(Work request)
Make an exact copy of the records below. Include every line.

(The data)
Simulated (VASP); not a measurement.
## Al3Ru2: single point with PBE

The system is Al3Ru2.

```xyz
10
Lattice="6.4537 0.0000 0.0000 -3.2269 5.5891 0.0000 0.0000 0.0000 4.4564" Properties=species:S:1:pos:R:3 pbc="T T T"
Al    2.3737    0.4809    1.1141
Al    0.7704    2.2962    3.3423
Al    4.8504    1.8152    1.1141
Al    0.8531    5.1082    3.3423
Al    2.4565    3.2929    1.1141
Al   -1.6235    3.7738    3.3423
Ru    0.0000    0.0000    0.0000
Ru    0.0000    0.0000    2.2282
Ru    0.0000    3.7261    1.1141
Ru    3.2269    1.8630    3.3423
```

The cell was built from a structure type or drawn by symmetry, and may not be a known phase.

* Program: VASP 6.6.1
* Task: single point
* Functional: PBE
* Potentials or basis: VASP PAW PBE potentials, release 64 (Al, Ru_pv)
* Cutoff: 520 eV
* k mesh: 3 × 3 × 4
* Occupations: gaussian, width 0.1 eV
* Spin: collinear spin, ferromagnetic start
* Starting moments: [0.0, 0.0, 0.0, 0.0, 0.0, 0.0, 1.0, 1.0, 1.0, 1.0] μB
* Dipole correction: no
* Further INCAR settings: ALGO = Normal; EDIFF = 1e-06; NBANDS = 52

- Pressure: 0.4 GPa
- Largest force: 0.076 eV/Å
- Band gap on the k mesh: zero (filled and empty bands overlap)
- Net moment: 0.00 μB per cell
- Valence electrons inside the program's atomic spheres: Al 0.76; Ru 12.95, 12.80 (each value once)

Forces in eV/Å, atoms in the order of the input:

(Answer box)
Simulated (VASP); not a measurement.
## Al3Ru2: single point with PBE

The system is Al3Ru2.

```xyz
10
Lattice="6.4537 0.0000 0.0000 -3.2269 5.5891 0.0000 0.0000 0.0000 4.4564" Properties=species:S:1:pos:R:3 pbc="T T T"
Al    2.3737    0.4809    1.1141
Al    0.7704    2.2962    3.3423
Al    4.8504    1.8152    1.1141
Al    0.8531    5.1082    3.3423
Al    2.4565    3.2929    1.1141
Al   -1.6235    3.7738    3.3423
Ru    0.0000    0.0000    0.0000
Ru    0.0000    0.0000    2.2282
Ru    0.0000    3.7261    1.1141
Ru    3.2269    1.8630    3.3423
```

The cell was built from a structure type or drawn by symmetry, and may not be a known phase.

* Program: VASP 6.6.1
* Task: single point
* Functional: PBE
* Potentials or basis: VASP PAW PBE potentials, release 64 (Al, Ru_pv)
* Cutoff: 520 eV
* k mesh: 3 × 3 × 4
* Occupations: gaussian, width 0.1 eV
* Spin: collinear spin, ferromagnetic start
* Starting moments: [0.0, 0.0, 0.0, 0.0, 0.0, 0.0, 1.0, 1.0, 1.0, 1.0] μB
* Dipole correction: no
* Further INCAR settings: ALGO = Normal; EDIFF = 1e-06; NBANDS = 52

- Pressure: 0.4 GPa
- Largest force: 0.076 eV/Å
- Band gap on the k mesh: zero (filled and empty bands overlap)
- Net moment: 0.00 μB per cell
- Valence electrons inside the program's atomic spheres: Al 0.76; Ru 12.95, 12.80 (each value once)

Forces in eV/Å, atoms in the order of the input:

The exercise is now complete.